● ACTIVITY
Write out the lines from the top of the material through the line with "- Spin: no spin polarisation", exactly and with nothing added.

= Beginning of Section =
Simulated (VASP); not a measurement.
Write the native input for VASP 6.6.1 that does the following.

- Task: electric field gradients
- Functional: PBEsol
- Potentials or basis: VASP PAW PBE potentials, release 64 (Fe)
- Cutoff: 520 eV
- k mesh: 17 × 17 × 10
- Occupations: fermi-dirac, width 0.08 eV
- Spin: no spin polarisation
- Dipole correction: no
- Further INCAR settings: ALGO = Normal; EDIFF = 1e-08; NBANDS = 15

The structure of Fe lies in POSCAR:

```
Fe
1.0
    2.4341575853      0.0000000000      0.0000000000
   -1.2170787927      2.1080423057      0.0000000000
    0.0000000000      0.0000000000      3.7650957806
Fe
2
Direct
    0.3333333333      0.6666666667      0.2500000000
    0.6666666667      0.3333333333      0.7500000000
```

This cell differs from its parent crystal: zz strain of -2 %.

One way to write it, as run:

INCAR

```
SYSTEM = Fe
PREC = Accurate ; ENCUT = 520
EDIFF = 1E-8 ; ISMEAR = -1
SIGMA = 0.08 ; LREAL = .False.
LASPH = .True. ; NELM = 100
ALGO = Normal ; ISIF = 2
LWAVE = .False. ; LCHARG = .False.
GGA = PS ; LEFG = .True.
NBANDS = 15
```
= End of Section =

● WORKED SOLUTION
Simulated (VASP); not a measurement.
Write the native input for VASP 6.6.1 that does the following.

- Task: electric field gradients
- Functional: PBEsol
- Potentials or basis: VASP PAW PBE potentials, release 64 (Fe)
- Cutoff: 520 eV
- k mesh: 17 × 17 × 10
- Occupations: fermi-dirac, width 0.08 eV
- Spin: no spin polarisation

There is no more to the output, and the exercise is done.